Requirement »
Reprint the entries without altering anything.

Source information »
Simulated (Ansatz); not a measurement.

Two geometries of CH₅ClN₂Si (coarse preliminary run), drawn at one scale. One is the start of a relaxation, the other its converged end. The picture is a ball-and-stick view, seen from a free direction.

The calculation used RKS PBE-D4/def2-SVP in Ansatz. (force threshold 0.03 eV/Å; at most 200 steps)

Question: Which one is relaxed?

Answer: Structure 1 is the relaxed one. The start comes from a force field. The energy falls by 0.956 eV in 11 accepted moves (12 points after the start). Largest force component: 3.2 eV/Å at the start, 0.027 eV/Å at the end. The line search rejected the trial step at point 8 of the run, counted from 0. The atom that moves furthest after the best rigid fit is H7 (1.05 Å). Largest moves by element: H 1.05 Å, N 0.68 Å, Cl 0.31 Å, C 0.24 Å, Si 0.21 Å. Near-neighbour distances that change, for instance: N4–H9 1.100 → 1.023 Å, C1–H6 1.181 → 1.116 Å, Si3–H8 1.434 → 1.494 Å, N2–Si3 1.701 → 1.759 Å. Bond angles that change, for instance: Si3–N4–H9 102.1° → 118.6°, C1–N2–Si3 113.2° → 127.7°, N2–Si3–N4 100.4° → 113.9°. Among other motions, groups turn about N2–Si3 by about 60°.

Written response »
Simulated (Ansatz); not a measurement.

Two geometries of CH₅ClN₂Si (coarse preliminary run), drawn at one scale. One is the start of a relaxation, the other its converged end. The picture is a ball-and-stick view, seen from a free direction.

The calculation used RKS PBE-D4/def2-SVP in Ansatz. (force threshold 0.03 eV/Å; at most 200 steps)

Question: Which one is relaxed?

Answer: Structure 1 is the relaxed one. The start comes from a force field. The energy falls by 0.956 eV in 11 accepted moves (12 points after the start). Largest force component: 3.2 eV/Å at the start, 0.027 eV/Å at the end. The line search rejected the trial step at point 8 of the run, counted from 0. The atom that moves furthest after the best rigid fit is H7 (1.05 Å). Largest moves by element: H 1.05 Å, N 0.68 Å, Cl 0.31 Å, C 0.24 Å, Si 0.21 Å. Near-neighbour distances that change, for instance: N4–H9 1.100 → 1.023 Å, C1–H6 1.181 → 1.116 Å, Si3–H8 1.434 → 1.494 Å, N2–Si3 1.701 → 1.759 Å. Bond angles that change, for instance: Si3–N4–H9 102.1° → 118.6°, C1–N2–Si3 113.2° → 127.7°, N2–Si3–N4 100.4° → 113.9°. Among other motions, groups turn about N2–Si3 by about 60°.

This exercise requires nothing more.